Beginning with the first line of the data below, reproduce every line unchanged, ending with the line that holds "zero (metallic) |".

____________________

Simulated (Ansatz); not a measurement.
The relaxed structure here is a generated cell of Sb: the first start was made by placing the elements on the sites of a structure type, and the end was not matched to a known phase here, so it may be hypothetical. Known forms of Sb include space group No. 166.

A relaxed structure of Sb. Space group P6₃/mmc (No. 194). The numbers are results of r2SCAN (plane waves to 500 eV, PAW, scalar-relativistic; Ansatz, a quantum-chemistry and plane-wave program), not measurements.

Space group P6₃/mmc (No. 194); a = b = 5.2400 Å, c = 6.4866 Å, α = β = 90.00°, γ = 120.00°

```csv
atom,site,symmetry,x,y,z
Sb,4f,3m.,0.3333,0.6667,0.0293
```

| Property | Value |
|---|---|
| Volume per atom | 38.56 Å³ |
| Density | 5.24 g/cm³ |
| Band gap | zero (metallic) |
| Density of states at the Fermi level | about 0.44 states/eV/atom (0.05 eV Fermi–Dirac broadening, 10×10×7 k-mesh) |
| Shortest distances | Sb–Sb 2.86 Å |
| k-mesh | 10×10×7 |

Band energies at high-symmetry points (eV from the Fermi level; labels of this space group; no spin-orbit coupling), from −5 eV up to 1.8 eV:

____________________

## Exercise output
Simulated (Ansatz); not a measurement.
The relaxed structure here is a generated cell of Sb: the first start was made by placing the elements on the sites of a structure type, and the end was not matched to a known phase here, so it may be hypothetical. Known forms of Sb include space group No. 166.

A relaxed structure of Sb. Space group P6₃/mmc (No. 194). The numbers are results of r2SCAN (plane waves to 500 eV, PAW, scalar-relativistic; Ansatz, a quantum-chemistry and plane-wave program), not measurements.

Space group P6₃/mmc (No. 194); a = b = 5.2400 Å, c = 6.4866 Å, α = β = 90.00°, γ = 120.00°

```csv
atom,site,symmetry,x,y,z
Sb,4f,3m.,0.3333,0.6667,0.0293
```

| Property | Value |
|---|---|
| Volume per atom | 38.56 Å³ |
| Density | 5.24 g/cm³ |
| Band gap | zero (metallic) |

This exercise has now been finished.